Data provided ->
━━━━━━━━━━━━━━━━━━━━━━━━━━━━━━
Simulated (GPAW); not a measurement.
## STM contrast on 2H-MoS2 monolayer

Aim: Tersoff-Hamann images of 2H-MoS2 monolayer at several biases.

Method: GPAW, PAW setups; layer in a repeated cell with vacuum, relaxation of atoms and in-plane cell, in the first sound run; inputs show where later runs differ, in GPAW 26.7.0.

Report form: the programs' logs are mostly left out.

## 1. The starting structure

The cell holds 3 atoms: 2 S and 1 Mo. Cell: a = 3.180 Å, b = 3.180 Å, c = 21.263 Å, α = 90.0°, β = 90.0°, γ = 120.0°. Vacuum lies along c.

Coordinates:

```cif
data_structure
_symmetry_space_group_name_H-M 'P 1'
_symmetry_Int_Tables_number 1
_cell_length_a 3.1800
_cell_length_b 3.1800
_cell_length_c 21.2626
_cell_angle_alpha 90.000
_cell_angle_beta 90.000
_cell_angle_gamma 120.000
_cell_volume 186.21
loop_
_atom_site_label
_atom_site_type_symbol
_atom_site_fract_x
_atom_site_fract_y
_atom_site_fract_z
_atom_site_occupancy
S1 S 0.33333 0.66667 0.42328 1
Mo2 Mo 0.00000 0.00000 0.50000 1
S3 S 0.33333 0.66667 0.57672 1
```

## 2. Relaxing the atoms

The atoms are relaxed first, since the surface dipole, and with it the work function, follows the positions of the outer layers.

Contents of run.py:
━━━━━━━━━━━━━━━━━━━━━━━━━━━━━━

The expected output is exactly the lines of the listing above between the line holding "Report form: the" and the line holding "The atoms are", inclusive.

Report form: the programs' logs are mostly left out.

## 1. The starting structure

The cell holds 3 atoms: 2 S and 1 Mo. Cell: a = 3.180 Å, b = 3.180 Å, c = 21.263 Å, α = 90.0°, β = 90.0°, γ = 120.0°. Vacuum lies along c.

Coordinates:

```cif
data_structure
_symmetry_space_group_name_H-M 'P 1'
_symmetry_Int_Tables_number 1
_cell_length_a 3.1800
_cell_length_b 3.1800
_cell_length_c 21.2626
_cell_angle_alpha 90.000
_cell_angle_beta 90.000
_cell_angle_gamma 120.000
_cell_volume 186.21
loop_
_atom_site_label
_atom_site_type_symbol
_atom_site_fract_x
_atom_site_fract_y
_atom_site_fract_z
_atom_site_occupancy
S1 S 0.33333 0.66667 0.42328 1
Mo2 Mo 0.00000 0.00000 0.50000 1
S3 S 0.33333 0.66667 0.57672 1
```

## 2. Relaxing the atoms

The atoms are relaxed first, since the surface dipole, and with it the work function, follows the positions of the outer layers.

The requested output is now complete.